● ACTION ITEM:
Please retype the listing below exactly, from its opening line through the line where "2 inputs are" appears.

● DATASET ENTRIES:
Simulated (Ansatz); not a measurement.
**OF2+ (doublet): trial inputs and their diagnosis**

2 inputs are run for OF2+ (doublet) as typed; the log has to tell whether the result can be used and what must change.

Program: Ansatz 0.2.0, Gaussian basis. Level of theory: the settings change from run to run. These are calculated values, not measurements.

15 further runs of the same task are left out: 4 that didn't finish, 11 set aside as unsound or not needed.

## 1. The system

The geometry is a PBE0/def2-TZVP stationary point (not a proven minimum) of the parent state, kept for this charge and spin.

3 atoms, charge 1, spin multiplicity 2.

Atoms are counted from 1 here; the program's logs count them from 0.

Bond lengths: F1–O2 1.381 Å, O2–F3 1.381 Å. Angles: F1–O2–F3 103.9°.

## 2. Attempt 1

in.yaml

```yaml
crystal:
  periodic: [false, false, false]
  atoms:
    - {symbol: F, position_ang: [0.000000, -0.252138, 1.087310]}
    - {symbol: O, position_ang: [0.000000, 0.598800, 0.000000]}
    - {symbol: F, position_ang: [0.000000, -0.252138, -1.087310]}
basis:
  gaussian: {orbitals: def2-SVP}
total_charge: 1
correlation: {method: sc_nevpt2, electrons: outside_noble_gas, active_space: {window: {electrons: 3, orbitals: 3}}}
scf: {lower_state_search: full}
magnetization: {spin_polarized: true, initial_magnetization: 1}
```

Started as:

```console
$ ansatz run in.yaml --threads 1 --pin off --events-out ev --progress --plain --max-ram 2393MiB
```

● TASK RESPONSE:
Simulated (Ansatz); not a measurement.
**OF2+ (doublet): trial inputs and their diagnosis**

2 inputs are run for OF2+ (doublet) as typed; the log has to tell whether the result can be used and what must change.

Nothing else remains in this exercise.